Exercise:
Start with the first line of the data and end with the line that holds "Problem. Cell and"; write out each one exactly.

Material shown:
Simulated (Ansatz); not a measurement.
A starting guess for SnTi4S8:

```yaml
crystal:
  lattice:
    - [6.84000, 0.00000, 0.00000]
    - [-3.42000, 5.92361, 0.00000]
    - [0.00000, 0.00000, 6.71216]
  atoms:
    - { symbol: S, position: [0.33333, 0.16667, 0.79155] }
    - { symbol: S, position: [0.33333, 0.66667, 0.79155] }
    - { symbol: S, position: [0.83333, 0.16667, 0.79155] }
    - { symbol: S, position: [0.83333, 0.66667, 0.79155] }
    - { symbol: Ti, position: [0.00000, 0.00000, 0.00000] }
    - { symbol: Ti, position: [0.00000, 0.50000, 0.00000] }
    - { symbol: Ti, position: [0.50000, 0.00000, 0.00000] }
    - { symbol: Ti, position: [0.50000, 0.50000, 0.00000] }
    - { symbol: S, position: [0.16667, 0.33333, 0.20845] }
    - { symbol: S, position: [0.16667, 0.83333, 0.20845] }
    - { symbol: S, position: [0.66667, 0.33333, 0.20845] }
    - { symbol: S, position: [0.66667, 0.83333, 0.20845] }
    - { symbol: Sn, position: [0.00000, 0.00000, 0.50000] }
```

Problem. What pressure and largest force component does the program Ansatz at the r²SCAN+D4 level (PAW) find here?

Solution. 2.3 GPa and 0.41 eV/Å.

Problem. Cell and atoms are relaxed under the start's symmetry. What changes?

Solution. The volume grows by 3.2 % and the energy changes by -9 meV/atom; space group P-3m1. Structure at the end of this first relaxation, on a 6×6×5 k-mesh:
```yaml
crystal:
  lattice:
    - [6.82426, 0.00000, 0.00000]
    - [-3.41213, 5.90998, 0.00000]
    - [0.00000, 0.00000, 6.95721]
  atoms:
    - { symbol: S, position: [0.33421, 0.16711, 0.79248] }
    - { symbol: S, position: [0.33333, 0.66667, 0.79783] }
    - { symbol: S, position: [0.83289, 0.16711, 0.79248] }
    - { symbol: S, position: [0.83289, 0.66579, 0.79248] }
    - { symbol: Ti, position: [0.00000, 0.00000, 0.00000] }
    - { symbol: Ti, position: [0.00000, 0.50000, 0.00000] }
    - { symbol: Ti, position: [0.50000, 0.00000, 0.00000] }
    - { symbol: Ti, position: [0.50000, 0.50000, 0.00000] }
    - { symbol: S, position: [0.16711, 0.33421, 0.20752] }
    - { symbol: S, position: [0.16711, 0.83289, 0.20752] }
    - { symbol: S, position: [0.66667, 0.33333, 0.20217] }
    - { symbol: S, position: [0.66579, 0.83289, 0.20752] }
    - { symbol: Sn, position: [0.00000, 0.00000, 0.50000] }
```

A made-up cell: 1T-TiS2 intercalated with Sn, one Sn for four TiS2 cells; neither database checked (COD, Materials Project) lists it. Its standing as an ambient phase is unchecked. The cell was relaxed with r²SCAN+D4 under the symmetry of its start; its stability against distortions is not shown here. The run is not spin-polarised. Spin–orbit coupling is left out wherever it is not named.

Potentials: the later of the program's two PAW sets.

Task output:
Simulated (Ansatz); not a measurement.
A starting guess for SnTi4S8:

```yaml
crystal:
  lattice:
    - [6.84000, 0.00000, 0.00000]
    - [-3.42000, 5.92361, 0.00000]
    - [0.00000, 0.00000, 6.71216]
  atoms:
    - { symbol: S, position: [0.33333, 0.16667, 0.79155] }
    - { symbol: S, position: [0.33333, 0.66667, 0.79155] }
    - { symbol: S, position: [0.83333, 0.16667, 0.79155] }
    - { symbol: S, position: [0.83333, 0.66667, 0.79155] }
    - { symbol: Ti, position: [0.00000, 0.00000, 0.00000] }
    - { symbol: Ti, position: [0.00000, 0.50000, 0.00000] }
    - { symbol: Ti, position: [0.50000, 0.00000, 0.00000] }
    - { symbol: Ti, position: [0.50000, 0.50000, 0.00000] }
    - { symbol: S, position: [0.16667, 0.33333, 0.20845] }
    - { symbol: S, position: [0.16667, 0.83333, 0.20845] }
    - { symbol: S, position: [0.66667, 0.33333, 0.20845] }
    - { symbol: S, position: [0.66667, 0.83333, 0.20845] }
    - { symbol: Sn, position: [0.00000, 0.00000, 0.50000] }
```

Problem. What pressure and largest force component does the program Ansatz at the r²SCAN+D4 level (PAW) find here?

Solution. 2.3 GPa and 0.41 eV/Å.

Problem. Cell and atoms are relaxed under the start's symmetry. What changes?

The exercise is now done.